WORK REQUEST: Repeat the listing in full. Nothing may be added or left out.

PROVIDED INFORMATION:
****

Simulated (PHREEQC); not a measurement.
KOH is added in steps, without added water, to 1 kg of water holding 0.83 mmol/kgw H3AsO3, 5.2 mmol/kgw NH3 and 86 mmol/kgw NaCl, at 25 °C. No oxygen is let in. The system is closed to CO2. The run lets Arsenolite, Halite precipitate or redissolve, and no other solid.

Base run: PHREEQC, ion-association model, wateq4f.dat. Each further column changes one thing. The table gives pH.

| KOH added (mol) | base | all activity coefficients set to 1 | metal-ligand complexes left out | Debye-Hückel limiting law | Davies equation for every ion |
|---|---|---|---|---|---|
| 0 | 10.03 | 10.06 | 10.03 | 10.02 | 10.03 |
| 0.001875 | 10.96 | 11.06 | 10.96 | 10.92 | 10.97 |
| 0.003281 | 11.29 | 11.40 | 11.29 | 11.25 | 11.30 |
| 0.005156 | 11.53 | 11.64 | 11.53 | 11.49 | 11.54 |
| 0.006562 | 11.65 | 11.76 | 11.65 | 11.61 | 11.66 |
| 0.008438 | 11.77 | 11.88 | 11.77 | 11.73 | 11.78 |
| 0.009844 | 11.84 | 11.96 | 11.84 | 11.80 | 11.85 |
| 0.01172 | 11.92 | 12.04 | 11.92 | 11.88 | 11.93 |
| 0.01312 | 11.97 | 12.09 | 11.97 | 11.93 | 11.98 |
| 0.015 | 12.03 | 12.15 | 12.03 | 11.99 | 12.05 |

****

EXERCISE RESPONSE:
Simulated (PHREEQC); not a measurement.
KOH is added in steps, without added water, to 1 kg of water holding 0.83 mmol/kgw H3AsO3, 5.2 mmol/kgw NH3 and 86 mmol/kgw NaCl, at 25 °C. No oxygen is let in. The system is closed to CO2. The run lets Arsenolite, Halite precipitate or redissolve, and no other solid.

Base run: PHREEQC, ion-association model, wateq4f.dat. Each further column changes one thing. The table gives pH.

| KOH added (mol) | base | all activity coefficients set to 1 | metal-ligand complexes left out | Debye-Hückel limiting law | Davies equation for every ion |
|---|---|---|---|---|---|
| 0 | 10.03 | 10.06 | 10.03 | 10.02 | 10.03 |
| 0.001875 | 10.96 | 11.06 | 10.96 | 10.92 | 10.97 |
| 0.003281 | 11.29 | 11.40 | 11.29 | 11.25 | 11.30 |
| 0.005156 | 11.53 | 11.64 | 11.53 | 11.49 | 11.54 |
| 0.006562 | 11.65 | 11.76 | 11.65 | 11.61 | 11.66 |
| 0.008438 | 11.77 | 11.88 | 11.77 | 11.73 | 11.78 |
| 0.009844 | 11.84 | 11.96 | 11.84 | 11.80 | 11.85 |
| 0.01172 | 11.92 | 12.04 | 11.92 | 11.88 | 11.93 |
| 0.01312 | 11.97 | 12.09 | 11.97 | 11.93 | 11.98 |
| 0.015 | 12.03 | 12.15 | 12.03 | 11.99 | 12.05 |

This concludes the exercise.